**ACTION ITEM**
Restate word for word the entries below, starting with the line with "5, shifted |" and continuing through the line with "Task: How do". Include both of those lines and no others.

**DATA TO EXAMINE**
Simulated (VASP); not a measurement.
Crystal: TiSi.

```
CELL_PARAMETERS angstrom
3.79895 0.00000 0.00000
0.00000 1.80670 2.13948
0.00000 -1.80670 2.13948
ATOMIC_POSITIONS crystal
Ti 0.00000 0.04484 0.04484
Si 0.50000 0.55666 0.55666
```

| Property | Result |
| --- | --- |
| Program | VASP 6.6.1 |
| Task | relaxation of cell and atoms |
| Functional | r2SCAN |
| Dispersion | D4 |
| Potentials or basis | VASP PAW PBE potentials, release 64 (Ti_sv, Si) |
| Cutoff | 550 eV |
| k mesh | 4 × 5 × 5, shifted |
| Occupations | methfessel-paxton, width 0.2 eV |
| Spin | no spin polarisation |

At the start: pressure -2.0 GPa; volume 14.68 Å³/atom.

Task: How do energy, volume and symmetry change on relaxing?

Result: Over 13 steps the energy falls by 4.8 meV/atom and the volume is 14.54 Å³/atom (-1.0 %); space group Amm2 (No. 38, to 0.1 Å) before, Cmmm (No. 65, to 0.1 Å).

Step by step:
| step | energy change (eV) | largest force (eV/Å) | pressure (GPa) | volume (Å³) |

**WORKED SOLUTION**
| k mesh | 4 × 5 × 5, shifted |
| Occupations | methfessel-paxton, width 0.2 eV |
| Spin | no spin polarisation |

At the start: pressure -2.0 GPa; volume 14.68 Å³/atom.

Task: How do energy, volume and symmetry change on relaxing?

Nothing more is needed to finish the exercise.